Supplied entries:
+++

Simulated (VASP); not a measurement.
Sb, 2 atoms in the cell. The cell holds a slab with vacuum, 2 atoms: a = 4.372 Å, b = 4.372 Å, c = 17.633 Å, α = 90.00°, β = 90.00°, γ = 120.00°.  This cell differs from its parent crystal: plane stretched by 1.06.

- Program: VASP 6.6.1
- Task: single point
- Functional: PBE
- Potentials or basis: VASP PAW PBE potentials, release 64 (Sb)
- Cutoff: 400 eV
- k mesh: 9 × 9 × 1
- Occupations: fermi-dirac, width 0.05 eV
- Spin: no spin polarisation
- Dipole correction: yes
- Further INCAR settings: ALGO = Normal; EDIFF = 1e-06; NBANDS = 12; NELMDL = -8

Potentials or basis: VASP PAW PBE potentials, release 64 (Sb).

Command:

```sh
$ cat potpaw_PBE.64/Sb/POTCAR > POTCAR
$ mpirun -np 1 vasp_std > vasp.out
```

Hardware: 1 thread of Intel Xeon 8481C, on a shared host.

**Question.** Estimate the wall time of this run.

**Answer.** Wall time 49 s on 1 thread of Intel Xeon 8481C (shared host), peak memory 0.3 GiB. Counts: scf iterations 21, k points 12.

+++

Work task: Return only the lines between the one holding "Potentials or basis: VASP PAW PBE potentials, release 64 (Sb)." and the one holding "of this run.", inclusive, exactly as they appear above.

Exercise solution:
Potentials or basis: VASP PAW PBE potentials, release 64 (Sb).

Command:

```sh
$ cat potpaw_PBE.64/Sb/POTCAR > POTCAR
$ mpirun -np 1 vasp_std > vasp.out
```

Hardware: 1 thread of Intel Xeon 8481C, on a shared host.

**Question.** Estimate the wall time of this run.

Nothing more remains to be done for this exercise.